Records shown:
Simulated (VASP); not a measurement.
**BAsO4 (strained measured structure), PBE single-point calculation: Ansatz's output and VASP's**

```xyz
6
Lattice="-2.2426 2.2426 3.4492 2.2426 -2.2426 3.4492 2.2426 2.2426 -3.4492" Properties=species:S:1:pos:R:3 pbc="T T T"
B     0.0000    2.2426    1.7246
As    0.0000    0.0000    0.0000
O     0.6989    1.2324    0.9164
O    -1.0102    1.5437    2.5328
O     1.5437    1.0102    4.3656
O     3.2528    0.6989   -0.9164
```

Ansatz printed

Work task: Every line of the listing, first to last, should be retyped exactly.

Task output:
Simulated (VASP); not a measurement.
**BAsO4 (strained measured structure), PBE single-point calculation: Ansatz's output and VASP's**

```xyz
6
Lattice="-2.2426 2.2426 3.4492 2.2426 -2.2426 3.4492 2.2426 2.2426 -3.4492" Properties=species:S:1:pos:R:3 pbc="T T T"
B     0.0000    2.2426    1.7246
As    0.0000    0.0000    0.0000
O     0.6989    1.2324    0.9164
O    -1.0102    1.5437    2.5328
O     1.5437    1.0102    4.3656
O     3.2528    0.6989   -0.9164
```

Ansatz printed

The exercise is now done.